• SOURCE INFORMATION:
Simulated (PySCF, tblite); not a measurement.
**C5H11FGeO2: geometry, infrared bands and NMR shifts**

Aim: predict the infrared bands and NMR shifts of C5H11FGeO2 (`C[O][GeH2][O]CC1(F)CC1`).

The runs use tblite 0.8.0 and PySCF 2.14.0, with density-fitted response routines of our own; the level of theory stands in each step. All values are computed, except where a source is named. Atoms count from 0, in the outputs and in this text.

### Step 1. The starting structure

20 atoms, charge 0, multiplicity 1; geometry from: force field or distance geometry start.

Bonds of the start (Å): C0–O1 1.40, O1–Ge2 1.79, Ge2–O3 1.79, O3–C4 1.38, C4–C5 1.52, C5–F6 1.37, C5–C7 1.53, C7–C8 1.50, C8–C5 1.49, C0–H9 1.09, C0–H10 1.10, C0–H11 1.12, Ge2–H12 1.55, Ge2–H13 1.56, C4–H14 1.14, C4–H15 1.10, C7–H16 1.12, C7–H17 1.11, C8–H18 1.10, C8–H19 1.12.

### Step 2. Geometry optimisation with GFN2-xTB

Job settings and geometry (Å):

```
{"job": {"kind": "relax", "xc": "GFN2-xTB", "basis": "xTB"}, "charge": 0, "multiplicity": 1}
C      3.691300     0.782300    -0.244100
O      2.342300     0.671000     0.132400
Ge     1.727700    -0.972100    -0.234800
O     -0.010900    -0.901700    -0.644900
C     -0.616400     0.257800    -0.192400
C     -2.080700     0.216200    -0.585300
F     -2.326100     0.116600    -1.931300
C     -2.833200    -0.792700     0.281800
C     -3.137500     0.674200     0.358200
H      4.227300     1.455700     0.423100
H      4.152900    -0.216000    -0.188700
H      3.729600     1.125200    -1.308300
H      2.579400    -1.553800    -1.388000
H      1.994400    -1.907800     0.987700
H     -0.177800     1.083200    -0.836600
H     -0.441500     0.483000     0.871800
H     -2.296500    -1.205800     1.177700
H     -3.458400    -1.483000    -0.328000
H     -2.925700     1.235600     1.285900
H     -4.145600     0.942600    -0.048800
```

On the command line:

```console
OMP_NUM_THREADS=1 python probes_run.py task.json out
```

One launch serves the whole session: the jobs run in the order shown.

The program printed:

• REQUIRED ACTION: All lines from the top of the data through the line containing "### Step 1. The starting structure" need to be retyped exactly, and nothing more.

• YOUR SOLUTION:
Simulated (PySCF, tblite); not a measurement.
**C5H11FGeO2: geometry, infrared bands and NMR shifts**

Aim: predict the infrared bands and NMR shifts of C5H11FGeO2 (`C[O][GeH2][O]CC1(F)CC1`).

The runs use tblite 0.8.0 and PySCF 2.14.0, with density-fitted response routines of our own; the level of theory stands in each step. All values are computed, except where a source is named. Atoms count from 0, in the outputs and in this text.

### Step 1. The starting structure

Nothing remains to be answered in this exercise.